_Work task_
Write out each line of the material below exactly as given.

_Source information_
↓

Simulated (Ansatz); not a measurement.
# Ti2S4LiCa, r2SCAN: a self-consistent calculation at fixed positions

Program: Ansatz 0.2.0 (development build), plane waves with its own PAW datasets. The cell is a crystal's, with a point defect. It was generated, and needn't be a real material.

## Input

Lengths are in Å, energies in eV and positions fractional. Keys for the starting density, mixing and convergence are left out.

↑

_Problem solution_
Simulated (Ansatz); not a measurement.
# Ti2S4LiCa, r2SCAN: a self-consistent calculation at fixed positions

Program: Ansatz 0.2.0 (development build), plane waves with its own PAW datasets. The cell is a crystal's, with a point defect. It was generated, and needn't be a real material.

## Input

Lengths are in Å, energies in eV and positions fractional. Keys for the starting density, mixing and convergence are left out.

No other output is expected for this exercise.